▶ _WORK ORDER_: Set down, please, exactly the lines below that run from the line with "HfC, response to strain" to the line with "A: (b) tensor", both lines included.

· · · ·

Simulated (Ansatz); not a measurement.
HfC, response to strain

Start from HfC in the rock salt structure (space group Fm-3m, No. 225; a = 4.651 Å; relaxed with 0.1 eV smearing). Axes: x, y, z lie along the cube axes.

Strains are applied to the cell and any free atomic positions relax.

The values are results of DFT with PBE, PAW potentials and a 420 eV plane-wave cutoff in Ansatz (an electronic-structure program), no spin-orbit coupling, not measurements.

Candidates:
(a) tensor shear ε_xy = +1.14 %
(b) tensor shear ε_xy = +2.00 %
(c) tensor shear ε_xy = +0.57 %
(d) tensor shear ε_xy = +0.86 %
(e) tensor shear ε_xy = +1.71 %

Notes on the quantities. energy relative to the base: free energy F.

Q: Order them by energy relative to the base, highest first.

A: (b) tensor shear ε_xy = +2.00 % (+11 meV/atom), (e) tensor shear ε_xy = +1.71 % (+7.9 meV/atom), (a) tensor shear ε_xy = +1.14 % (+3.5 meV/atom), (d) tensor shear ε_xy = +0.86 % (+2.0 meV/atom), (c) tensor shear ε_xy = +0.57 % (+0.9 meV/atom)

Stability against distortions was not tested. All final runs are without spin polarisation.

· · · ·

▶ _TASK ANSWER_:
HfC, response to strain

Start from HfC in the rock salt structure (space group Fm-3m, No. 225; a = 4.651 Å; relaxed with 0.1 eV smearing). Axes: x, y, z lie along the cube axes.

Strains are applied to the cell and any free atomic positions relax.

The values are results of DFT with PBE, PAW potentials and a 420 eV plane-wave cutoff in Ansatz (an electronic-structure program), no spin-orbit coupling, not measurements.

Candidates:
(a) tensor shear ε_xy = +1.14 %
(b) tensor shear ε_xy = +2.00 %
(c) tensor shear ε_xy = +0.57 %
(d) tensor shear ε_xy = +0.86 %
(e) tensor shear ε_xy = +1.71 %

Notes on the quantities. energy relative to the base: free energy F.

Q: Order them by energy relative to the base, highest first.

A: (b) tensor shear ε_xy = +2.00 % (+11 meV/atom), (e) tensor shear ε_xy = +1.71 % (+7.9 meV/atom), (a) tensor shear ε_xy = +1.14 % (+3.5 meV/atom), (d) tensor shear ε_xy = +0.86 % (+2.0 meV/atom), (c) tensor shear ε_xy = +0.57 % (+0.9 meV/atom)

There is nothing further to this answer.